**Exercise:** Copy all of the data below without altering a single line.

**Dataset extract:**
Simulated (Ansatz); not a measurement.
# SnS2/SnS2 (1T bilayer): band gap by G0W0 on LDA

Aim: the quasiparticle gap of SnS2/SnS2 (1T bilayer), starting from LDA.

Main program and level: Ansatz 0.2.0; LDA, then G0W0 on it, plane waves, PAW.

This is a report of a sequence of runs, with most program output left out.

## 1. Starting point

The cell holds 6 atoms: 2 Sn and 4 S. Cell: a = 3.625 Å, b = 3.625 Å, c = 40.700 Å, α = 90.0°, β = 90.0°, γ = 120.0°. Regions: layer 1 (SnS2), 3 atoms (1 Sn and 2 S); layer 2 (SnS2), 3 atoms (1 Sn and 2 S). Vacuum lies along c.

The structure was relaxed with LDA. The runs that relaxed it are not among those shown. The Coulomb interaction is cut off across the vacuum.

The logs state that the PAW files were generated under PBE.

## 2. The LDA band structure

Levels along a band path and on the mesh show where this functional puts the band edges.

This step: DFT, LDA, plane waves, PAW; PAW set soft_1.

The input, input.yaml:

**Task response:**
Simulated (Ansatz); not a measurement.
# SnS2/SnS2 (1T bilayer): band gap by G0W0 on LDA

Aim: the quasiparticle gap of SnS2/SnS2 (1T bilayer), starting from LDA.

Main program and level: Ansatz 0.2.0; LDA, then G0W0 on it, plane waves, PAW.

This is a report of a sequence of runs, with most program output left out.

## 1. Starting point

The cell holds 6 atoms: 2 Sn and 4 S. Cell: a = 3.625 Å, b = 3.625 Å, c = 40.700 Å, α = 90.0°, β = 90.0°, γ = 120.0°. Regions: layer 1 (SnS2), 3 atoms (1 Sn and 2 S); layer 2 (SnS2), 3 atoms (1 Sn and 2 S). Vacuum lies along c.

The structure was relaxed with LDA. The runs that relaxed it are not among those shown. The Coulomb interaction is cut off across the vacuum.

The logs state that the PAW files were generated under PBE.

## 2. The LDA band structure

Levels along a band path and on the mesh show where this functional puts the band edges.

This step: DFT, LDA, plane waves, PAW; PAW set soft_1.

The input, input.yaml:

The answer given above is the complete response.